- Required action -
Write down exactly the lines of the records below, beginning with the first and ending with the line that includes "(Cell as relaxed with PBE.)".

- Extracted entries -
--- START ---

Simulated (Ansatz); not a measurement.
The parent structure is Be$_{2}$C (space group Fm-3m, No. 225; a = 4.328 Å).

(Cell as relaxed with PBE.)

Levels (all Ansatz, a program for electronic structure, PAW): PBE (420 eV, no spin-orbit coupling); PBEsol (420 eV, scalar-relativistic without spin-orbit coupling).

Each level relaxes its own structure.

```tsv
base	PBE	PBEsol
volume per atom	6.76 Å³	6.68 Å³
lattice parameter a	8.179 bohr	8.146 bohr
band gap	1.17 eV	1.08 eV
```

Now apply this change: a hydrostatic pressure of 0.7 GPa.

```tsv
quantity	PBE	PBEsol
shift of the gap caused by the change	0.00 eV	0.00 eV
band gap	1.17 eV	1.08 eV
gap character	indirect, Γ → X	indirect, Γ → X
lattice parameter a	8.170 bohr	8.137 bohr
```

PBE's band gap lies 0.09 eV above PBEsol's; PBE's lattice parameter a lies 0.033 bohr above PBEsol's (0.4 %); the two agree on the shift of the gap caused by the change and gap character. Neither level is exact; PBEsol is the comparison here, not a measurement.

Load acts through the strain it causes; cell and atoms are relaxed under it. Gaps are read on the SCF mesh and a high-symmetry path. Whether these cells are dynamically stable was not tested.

--- END ---

- Task output -
Simulated (Ansatz); not a measurement.
The parent structure is Be$_{2}$C (space group Fm-3m, No. 225; a = 4.328 Å).

(Cell as relaxed with PBE.)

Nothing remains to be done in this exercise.